**Required action**
For each record here, output an exact copy.

+---+

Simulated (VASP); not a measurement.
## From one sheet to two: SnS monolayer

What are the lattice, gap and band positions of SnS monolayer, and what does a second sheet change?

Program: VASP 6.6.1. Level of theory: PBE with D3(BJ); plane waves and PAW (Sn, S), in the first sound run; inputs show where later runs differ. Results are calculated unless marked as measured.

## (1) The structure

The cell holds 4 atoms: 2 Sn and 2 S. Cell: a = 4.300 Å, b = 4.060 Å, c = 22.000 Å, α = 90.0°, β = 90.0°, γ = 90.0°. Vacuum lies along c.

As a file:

+---+

**Task solution**
Simulated (VASP); not a measurement.
## From one sheet to two: SnS monolayer

What are the lattice, gap and band positions of SnS monolayer, and what does a second sheet change?

Program: VASP 6.6.1. Level of theory: PBE with D3(BJ); plane waves and PAW (Sn, S), in the first sound run; inputs show where later runs differ. Results are calculated unless marked as measured.

## (1) The structure

The cell holds 4 atoms: 2 Sn and 2 S. Cell: a = 4.300 Å, b = 4.060 Å, c = 22.000 Å, α = 90.0°, β = 90.0°, γ = 90.0°. Vacuum lies along c.

As a file:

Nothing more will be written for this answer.